** Assignment **
Could you return every record below without changing a word?

** Input data **
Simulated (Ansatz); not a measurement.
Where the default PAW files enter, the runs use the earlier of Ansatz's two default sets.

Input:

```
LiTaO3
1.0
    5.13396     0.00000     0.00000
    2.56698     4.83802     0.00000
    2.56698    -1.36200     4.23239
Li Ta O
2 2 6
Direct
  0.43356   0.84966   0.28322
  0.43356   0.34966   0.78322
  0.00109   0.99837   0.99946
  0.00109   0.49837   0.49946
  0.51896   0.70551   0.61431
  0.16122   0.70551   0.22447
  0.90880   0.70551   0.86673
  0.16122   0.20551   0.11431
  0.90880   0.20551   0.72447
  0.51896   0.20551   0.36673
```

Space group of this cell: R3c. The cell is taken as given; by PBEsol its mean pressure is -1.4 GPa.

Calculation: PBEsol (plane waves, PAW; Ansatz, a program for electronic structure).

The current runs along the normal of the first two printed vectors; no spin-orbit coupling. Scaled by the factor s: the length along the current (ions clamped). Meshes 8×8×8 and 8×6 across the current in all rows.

** Answer space **
Simulated (Ansatz); not a measurement.
Where the default PAW files enter, the runs use the earlier of Ansatz's two default sets.

Input:

```
LiTaO3
1.0
    5.13396     0.00000     0.00000
    2.56698     4.83802     0.00000
    2.56698    -1.36200     4.23239
Li Ta O
2 2 6
Direct
  0.43356   0.84966   0.28322
  0.43356   0.34966   0.78322
  0.00109   0.99837   0.99946
  0.00109   0.49837   0.49946
  0.51896   0.70551   0.61431
  0.16122   0.70551   0.22447
  0.90880   0.70551   0.86673
  0.16122   0.20551   0.11431
  0.90880   0.20551   0.72447
  0.51896   0.20551   0.36673
```

Space group of this cell: R3c. The cell is taken as given; by PBEsol its mean pressure is -1.4 GPa.

Calculation: PBEsol (plane waves, PAW; Ansatz, a program for electronic structure).

The current runs along the normal of the first two printed vectors; no spin-orbit coupling. Scaled by the factor s: the length along the current (ions clamped). Meshes 8×8×8 and 8×6 across the current in all rows.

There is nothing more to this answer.